Activity
Output every line of the data exactly as it appears.

BEGIN Information

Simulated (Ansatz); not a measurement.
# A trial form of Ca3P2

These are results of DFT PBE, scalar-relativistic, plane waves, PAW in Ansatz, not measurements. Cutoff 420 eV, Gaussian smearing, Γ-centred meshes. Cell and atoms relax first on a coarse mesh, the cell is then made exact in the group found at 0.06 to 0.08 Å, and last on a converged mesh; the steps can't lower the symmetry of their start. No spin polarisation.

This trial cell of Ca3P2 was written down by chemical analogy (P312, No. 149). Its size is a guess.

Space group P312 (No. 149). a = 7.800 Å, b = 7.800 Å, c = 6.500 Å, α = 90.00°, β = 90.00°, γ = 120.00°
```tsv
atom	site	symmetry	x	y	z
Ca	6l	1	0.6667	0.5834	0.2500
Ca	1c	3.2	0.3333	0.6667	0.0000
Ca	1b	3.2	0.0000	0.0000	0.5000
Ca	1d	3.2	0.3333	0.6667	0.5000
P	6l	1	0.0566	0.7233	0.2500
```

END Information

Exercise output
Simulated (Ansatz); not a measurement.
# A trial form of Ca3P2

These are results of DFT PBE, scalar-relativistic, plane waves, PAW in Ansatz, not measurements. Cutoff 420 eV, Gaussian smearing, Γ-centred meshes. Cell and atoms relax first on a coarse mesh, the cell is then made exact in the group found at 0.06 to 0.08 Å, and last on a converged mesh; the steps can't lower the symmetry of their start. No spin polarisation.

This trial cell of Ca3P2 was written down by chemical analogy (P312, No. 149). Its size is a guess.

Space group P312 (No. 149). a = 7.800 Å, b = 7.800 Å, c = 6.500 Å, α = 90.00°, β = 90.00°, γ = 120.00°
```tsv
atom	site	symmetry	x	y	z
Ca	6l	1	0.6667	0.5834	0.2500
Ca	1c	3.2	0.3333	0.6667	0.0000
Ca	1b	3.2	0.0000	0.0000	0.5000
Ca	1d	3.2	0.3333	0.6667	0.5000
P	6l	1	0.0566	0.7233	0.2500
```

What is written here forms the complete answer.